Work order — From the very first line down to the line containing "The cell was", write out the material exactly as it appears, and no more.

Extracted material —
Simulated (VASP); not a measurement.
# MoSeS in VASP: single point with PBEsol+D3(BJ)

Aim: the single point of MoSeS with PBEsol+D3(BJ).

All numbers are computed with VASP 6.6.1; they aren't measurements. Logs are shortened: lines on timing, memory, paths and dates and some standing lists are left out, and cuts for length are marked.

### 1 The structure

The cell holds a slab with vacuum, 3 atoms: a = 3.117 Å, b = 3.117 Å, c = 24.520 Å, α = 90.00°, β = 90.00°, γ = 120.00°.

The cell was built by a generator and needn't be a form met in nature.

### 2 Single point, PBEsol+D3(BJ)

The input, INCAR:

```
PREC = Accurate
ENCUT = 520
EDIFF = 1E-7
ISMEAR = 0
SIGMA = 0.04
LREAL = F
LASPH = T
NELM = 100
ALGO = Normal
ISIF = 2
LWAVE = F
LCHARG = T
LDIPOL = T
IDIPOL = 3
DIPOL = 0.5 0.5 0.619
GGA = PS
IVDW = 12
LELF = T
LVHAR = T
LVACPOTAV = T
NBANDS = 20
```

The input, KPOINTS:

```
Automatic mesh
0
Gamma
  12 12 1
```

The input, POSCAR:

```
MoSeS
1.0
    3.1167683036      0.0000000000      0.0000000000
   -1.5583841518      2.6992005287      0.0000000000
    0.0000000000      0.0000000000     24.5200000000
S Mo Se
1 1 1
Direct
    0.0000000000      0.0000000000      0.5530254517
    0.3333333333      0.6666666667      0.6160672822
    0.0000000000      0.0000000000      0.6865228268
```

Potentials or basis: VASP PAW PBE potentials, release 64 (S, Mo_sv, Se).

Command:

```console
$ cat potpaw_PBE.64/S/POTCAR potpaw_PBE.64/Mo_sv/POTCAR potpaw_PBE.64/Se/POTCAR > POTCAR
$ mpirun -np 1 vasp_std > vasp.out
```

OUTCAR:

Solution —
Simulated (VASP); not a measurement.
# MoSeS in VASP: single point with PBEsol+D3(BJ)

Aim: the single point of MoSeS with PBEsol+D3(BJ).

All numbers are computed with VASP 6.6.1; they aren't measurements. Logs are shortened: lines on timing, memory, paths and dates and some standing lists are left out, and cuts for length are marked.

### 1 The structure

The cell holds a slab with vacuum, 3 atoms: a = 3.117 Å, b = 3.117 Å, c = 24.520 Å, α = 90.00°, β = 90.00°, γ = 120.00°.

The cell was built by a generator and needn't be a form met in nature.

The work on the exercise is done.